● **BRIEF**
Using the material that follows, output exactly the lines from the one containing "Wall time 18" through the one containing "Löwdin electrons |", with both ends kept.

╭─ DATA SHOWN
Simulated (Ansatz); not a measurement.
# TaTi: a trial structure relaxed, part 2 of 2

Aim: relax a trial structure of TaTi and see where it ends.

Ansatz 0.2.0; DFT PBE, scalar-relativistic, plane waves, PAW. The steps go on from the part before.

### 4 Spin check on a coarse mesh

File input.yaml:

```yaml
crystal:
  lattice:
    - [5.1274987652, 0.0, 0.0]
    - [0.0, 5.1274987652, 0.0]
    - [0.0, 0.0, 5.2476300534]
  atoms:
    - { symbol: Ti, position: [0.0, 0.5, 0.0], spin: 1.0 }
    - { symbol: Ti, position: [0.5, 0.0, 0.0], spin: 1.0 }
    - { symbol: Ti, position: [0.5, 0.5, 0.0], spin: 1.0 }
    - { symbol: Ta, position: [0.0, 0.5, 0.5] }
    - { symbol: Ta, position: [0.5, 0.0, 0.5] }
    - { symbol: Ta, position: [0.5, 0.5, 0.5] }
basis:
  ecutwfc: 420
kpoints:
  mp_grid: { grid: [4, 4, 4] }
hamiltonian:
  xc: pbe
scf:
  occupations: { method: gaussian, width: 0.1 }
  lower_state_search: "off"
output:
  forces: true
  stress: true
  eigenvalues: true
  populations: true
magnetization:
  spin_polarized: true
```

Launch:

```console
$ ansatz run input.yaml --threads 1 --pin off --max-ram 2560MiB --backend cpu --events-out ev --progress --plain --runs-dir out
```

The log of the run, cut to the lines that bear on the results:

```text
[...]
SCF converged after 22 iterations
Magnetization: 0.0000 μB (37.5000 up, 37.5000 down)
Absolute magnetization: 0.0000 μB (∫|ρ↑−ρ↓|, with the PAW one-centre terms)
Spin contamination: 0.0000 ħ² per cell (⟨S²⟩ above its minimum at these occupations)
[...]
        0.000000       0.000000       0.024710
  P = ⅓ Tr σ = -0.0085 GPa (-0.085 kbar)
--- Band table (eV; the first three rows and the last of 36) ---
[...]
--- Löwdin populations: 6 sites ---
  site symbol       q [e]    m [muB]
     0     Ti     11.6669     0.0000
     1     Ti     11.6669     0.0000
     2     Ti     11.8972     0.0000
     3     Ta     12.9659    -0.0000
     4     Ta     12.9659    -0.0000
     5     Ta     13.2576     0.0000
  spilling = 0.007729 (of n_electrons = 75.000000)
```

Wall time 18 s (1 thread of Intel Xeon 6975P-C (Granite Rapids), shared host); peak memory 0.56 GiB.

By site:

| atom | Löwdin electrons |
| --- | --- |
╰─

● **EXPECTED ANSWER**
Wall time 18 s (1 thread of Intel Xeon 6975P-C (Granite Rapids), shared host); peak memory 0.56 GiB.

By site:

| atom | Löwdin electrons |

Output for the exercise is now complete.